- **EXERCISE**: Please reproduce exactly the lines from the start of the records through the one containing "Ansatz 0.2.0; DFT", and nothing more.

======== RECORD EXTRACTS ========

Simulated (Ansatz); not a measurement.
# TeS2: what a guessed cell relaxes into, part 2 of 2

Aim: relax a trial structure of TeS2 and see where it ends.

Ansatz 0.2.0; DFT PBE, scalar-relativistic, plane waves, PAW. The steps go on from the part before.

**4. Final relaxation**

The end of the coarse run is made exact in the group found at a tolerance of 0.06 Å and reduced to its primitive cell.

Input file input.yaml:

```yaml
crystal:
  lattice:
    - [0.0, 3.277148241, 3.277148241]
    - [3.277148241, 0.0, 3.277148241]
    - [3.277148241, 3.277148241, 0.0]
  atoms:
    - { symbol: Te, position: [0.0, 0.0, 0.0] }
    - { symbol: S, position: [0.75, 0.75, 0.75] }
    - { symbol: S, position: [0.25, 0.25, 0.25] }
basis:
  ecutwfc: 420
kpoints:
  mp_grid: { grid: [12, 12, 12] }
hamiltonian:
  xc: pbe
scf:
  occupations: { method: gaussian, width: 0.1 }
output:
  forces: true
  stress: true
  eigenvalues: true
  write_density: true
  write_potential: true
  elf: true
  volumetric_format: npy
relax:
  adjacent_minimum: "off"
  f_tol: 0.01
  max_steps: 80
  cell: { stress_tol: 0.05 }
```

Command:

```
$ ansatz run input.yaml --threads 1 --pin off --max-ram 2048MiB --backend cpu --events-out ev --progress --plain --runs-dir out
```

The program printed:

========

- **PROBLEM SOLUTION**:
Simulated (Ansatz); not a measurement.
# TeS2: what a guessed cell relaxes into, part 2 of 2

Aim: relax a trial structure of TeS2 and see where it ends.

Ansatz 0.2.0; DFT PBE, scalar-relativistic, plane waves, PAW. The steps go on from the part before.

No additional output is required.